• [Information provided]:
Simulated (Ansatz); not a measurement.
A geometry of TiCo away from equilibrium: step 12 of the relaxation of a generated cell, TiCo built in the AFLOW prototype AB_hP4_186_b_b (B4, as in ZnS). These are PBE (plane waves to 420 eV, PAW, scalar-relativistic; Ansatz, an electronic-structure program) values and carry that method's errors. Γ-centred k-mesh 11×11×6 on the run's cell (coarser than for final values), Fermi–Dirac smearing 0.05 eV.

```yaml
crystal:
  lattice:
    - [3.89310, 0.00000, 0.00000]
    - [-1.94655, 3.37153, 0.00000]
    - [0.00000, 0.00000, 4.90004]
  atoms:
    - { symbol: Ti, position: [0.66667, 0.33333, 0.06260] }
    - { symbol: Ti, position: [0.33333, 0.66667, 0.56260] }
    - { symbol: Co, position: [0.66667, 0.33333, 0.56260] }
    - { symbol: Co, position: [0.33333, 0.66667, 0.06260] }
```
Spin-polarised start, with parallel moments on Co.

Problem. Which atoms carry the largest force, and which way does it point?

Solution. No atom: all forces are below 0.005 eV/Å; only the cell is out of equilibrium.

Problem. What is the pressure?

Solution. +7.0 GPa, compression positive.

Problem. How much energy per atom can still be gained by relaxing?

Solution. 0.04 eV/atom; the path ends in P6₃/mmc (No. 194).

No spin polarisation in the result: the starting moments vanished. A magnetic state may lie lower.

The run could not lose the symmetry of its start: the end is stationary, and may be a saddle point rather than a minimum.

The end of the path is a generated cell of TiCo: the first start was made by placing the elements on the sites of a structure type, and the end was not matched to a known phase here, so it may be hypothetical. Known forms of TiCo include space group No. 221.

• [Brief]: Print, without alteration, only the lines above between the one holding "A geometry of" and the one holding "Problem. How much", inclusive.

• [Written response]:
A geometry of TiCo away from equilibrium: step 12 of the relaxation of a generated cell, TiCo built in the AFLOW prototype AB_hP4_186_b_b (B4, as in ZnS). These are PBE (plane waves to 420 eV, PAW, scalar-relativistic; Ansatz, an electronic-structure program) values and carry that method's errors. Γ-centred k-mesh 11×11×6 on the run's cell (coarser than for final values), Fermi–Dirac smearing 0.05 eV.

```yaml
crystal:
  lattice:
    - [3.89310, 0.00000, 0.00000]
    - [-1.94655, 3.37153, 0.00000]
    - [0.00000, 0.00000, 4.90004]
  atoms:
    - { symbol: Ti, position: [0.66667, 0.33333, 0.06260] }
    - { symbol: Ti, position: [0.33333, 0.66667, 0.56260] }
    - { symbol: Co, position: [0.66667, 0.33333, 0.56260] }
    - { symbol: Co, position: [0.33333, 0.66667, 0.06260] }
```
Spin-polarised start, with parallel moments on Co.

Problem. Which atoms carry the largest force, and which way does it point?

Solution. No atom: all forces are below 0.005 eV/Å; only the cell is out of equilibrium.

Problem. What is the pressure?

Solution. +7.0 GPa, compression positive.

Problem. How much energy per atom can still be gained by relaxing?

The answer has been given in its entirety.